**EXCERPTED RECORDS:**
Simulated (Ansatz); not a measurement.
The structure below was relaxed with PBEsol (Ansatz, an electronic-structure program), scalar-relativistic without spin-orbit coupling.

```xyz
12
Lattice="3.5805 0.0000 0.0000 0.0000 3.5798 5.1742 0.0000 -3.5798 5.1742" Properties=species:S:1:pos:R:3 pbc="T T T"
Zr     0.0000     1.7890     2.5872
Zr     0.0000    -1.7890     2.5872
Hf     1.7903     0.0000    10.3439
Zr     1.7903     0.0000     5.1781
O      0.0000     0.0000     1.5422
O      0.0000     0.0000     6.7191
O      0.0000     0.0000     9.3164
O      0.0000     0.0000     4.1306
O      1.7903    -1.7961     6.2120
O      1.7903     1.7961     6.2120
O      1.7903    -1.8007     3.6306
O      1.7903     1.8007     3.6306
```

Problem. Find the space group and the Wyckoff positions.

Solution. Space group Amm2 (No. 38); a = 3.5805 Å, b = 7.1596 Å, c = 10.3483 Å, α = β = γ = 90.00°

**ACTION ITEM:** Every entry should be retyped exactly as it appears.

**ANSWER SPACE:**
Simulated (Ansatz); not a measurement.
The structure below was relaxed with PBEsol (Ansatz, an electronic-structure program), scalar-relativistic without spin-orbit coupling.

```xyz
12
Lattice="3.5805 0.0000 0.0000 0.0000 3.5798 5.1742 0.0000 -3.5798 5.1742" Properties=species:S:1:pos:R:3 pbc="T T T"
Zr     0.0000     1.7890     2.5872
Zr     0.0000    -1.7890     2.5872
Hf     1.7903     0.0000    10.3439
Zr     1.7903     0.0000     5.1781
O      0.0000     0.0000     1.5422
O      0.0000     0.0000     6.7191
O      0.0000     0.0000     9.3164
O      0.0000     0.0000     4.1306
O      1.7903    -1.7961     6.2120
O      1.7903     1.7961     6.2120
O      1.7903    -1.8007     3.6306
O      1.7903     1.8007     3.6306
```

Problem. Find the space group and the Wyckoff positions.

Solution. Space group Amm2 (No. 38); a = 3.5805 Å, b = 7.1596 Å, c = 10.3483 Å, α = β = γ = 90.00°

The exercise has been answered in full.